— Work task —
The task calls for every line of the data to be repeated exactly.

— Extracted data —
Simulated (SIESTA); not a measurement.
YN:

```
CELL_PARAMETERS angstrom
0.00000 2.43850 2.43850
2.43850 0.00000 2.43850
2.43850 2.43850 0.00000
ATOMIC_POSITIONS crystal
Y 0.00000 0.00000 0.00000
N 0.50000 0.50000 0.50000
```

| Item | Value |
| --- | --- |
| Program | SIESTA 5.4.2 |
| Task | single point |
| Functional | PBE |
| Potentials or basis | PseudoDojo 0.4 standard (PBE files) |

— Task solution —
Simulated (SIESTA); not a measurement.
YN:

```
CELL_PARAMETERS angstrom
0.00000 2.43850 2.43850
2.43850 0.00000 2.43850
2.43850 2.43850 0.00000
ATOMIC_POSITIONS crystal
Y 0.00000 0.00000 0.00000
N 0.50000 0.50000 0.50000
```

| Item | Value |
| --- | --- |
| Program | SIESTA 5.4.2 |
| Task | single point |
| Functional | PBE |
| Potentials or basis | PseudoDojo 0.4 standard (PBE files) |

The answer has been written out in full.